*Recorded data:*
:::::
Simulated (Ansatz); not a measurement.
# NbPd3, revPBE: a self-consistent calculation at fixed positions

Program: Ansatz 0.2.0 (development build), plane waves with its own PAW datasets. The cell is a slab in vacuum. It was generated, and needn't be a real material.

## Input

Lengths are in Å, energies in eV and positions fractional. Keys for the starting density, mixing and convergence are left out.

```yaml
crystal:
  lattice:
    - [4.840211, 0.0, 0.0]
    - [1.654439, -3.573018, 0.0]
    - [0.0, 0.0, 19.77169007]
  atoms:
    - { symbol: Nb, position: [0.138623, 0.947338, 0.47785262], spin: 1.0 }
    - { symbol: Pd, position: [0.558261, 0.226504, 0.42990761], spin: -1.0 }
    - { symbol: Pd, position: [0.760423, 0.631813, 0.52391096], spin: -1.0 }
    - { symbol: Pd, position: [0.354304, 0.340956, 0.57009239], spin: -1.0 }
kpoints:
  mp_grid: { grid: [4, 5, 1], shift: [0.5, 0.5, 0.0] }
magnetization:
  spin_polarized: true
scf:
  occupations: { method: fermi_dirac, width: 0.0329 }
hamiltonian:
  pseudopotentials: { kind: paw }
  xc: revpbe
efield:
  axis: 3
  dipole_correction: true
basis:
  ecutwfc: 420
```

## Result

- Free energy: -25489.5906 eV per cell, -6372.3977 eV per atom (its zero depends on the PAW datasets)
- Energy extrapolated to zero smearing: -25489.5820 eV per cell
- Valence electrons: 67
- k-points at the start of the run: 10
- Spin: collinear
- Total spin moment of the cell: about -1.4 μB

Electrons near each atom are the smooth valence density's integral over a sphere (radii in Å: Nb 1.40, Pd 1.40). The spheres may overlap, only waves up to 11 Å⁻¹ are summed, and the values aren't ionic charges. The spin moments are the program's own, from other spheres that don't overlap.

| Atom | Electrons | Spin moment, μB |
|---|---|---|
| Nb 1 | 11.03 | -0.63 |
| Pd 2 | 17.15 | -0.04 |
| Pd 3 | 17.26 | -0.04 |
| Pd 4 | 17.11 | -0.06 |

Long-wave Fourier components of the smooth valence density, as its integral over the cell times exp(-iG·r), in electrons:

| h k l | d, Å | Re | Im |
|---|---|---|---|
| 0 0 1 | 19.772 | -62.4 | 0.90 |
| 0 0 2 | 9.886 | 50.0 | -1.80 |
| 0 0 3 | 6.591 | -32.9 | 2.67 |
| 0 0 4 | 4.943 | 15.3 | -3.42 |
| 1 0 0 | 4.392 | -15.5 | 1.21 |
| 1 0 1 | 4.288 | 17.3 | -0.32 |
:::::

Word for word, reproduce the listing above from its start up to and including the line that has "moment, μB |". Give only those lines.

*Solution:*
Simulated (Ansatz); not a measurement.
# NbPd3, revPBE: a self-consistent calculation at fixed positions

Program: Ansatz 0.2.0 (development build), plane waves with its own PAW datasets. The cell is a slab in vacuum. It was generated, and needn't be a real material.

## Input

Lengths are in Å, energies in eV and positions fractional. Keys for the starting density, mixing and convergence are left out.

```yaml
crystal:
  lattice:
    - [4.840211, 0.0, 0.0]
    - [1.654439, -3.573018, 0.0]
    - [0.0, 0.0, 19.77169007]
  atoms:
    - { symbol: Nb, position: [0.138623, 0.947338, 0.47785262], spin: 1.0 }
    - { symbol: Pd, position: [0.558261, 0.226504, 0.42990761], spin: -1.0 }
    - { symbol: Pd, position: [0.760423, 0.631813, 0.52391096], spin: -1.0 }
    - { symbol: Pd, position: [0.354304, 0.340956, 0.57009239], spin: -1.0 }
kpoints:
  mp_grid: { grid: [4, 5, 1], shift: [0.5, 0.5, 0.0] }
magnetization:
  spin_polarized: true
scf:
  occupations: { method: fermi_dirac, width: 0.0329 }
hamiltonian:
  pseudopotentials: { kind: paw }
  xc: revpbe
efield:
  axis: 3
  dipole_correction: true
basis:
  ecutwfc: 420
```

## Result

- Free energy: -25489.5906 eV per cell, -6372.3977 eV per atom (its zero depends on the PAW datasets)
- Energy extrapolated to zero smearing: -25489.5820 eV per cell
- Valence electrons: 67
- k-points at the start of the run: 10
- Spin: collinear
- Total spin moment of the cell: about -1.4 μB

Electrons near each atom are the smooth valence density's integral over a sphere (radii in Å: Nb 1.40, Pd 1.40). The spheres may overlap, only waves up to 11 Å⁻¹ are summed, and the values aren't ionic charges. The spin moments are the program's own, from other spheres that don't overlap.

| Atom | Electrons | Spin moment, μB |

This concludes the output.